▸ **Assignment**
Word for word, restate the lines of the data from the first through the one containing "Levels at points", and nothing else.

--

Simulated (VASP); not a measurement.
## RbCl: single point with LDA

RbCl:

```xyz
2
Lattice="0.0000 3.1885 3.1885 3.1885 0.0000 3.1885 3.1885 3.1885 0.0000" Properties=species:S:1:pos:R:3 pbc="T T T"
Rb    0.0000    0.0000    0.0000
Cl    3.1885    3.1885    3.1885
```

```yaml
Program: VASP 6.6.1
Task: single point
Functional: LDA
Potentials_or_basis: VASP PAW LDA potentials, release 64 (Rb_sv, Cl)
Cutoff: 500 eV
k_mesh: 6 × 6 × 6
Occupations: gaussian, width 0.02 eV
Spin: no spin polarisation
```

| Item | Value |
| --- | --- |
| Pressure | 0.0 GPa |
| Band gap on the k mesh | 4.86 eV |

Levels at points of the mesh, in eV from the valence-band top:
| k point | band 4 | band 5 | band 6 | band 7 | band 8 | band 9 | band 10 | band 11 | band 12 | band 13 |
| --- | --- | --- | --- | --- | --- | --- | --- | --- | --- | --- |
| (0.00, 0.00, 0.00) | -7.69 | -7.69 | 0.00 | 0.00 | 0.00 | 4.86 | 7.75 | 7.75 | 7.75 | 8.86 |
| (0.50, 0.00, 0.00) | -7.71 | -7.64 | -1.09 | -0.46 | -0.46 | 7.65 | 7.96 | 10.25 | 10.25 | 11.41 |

--

▸ **Reply**
Simulated (VASP); not a measurement.
## RbCl: single point with LDA

RbCl:

```xyz
2
Lattice="0.0000 3.1885 3.1885 3.1885 0.0000 3.1885 3.1885 3.1885 0.0000" Properties=species:S:1:pos:R:3 pbc="T T T"
Rb    0.0000    0.0000    0.0000
Cl    3.1885    3.1885    3.1885
```

```yaml
Program: VASP 6.6.1
Task: single point
Functional: LDA
Potentials_or_basis: VASP PAW LDA potentials, release 64 (Rb_sv, Cl)
Cutoff: 500 eV
k_mesh: 6 × 6 × 6
Occupations: gaussian, width 0.02 eV
Spin: no spin polarisation
```

| Item | Value |
| --- | --- |
| Pressure | 0.0 GPa |
| Band gap on the k mesh | 4.86 eV |

Levels at points of the mesh, in eV from the valence-band top:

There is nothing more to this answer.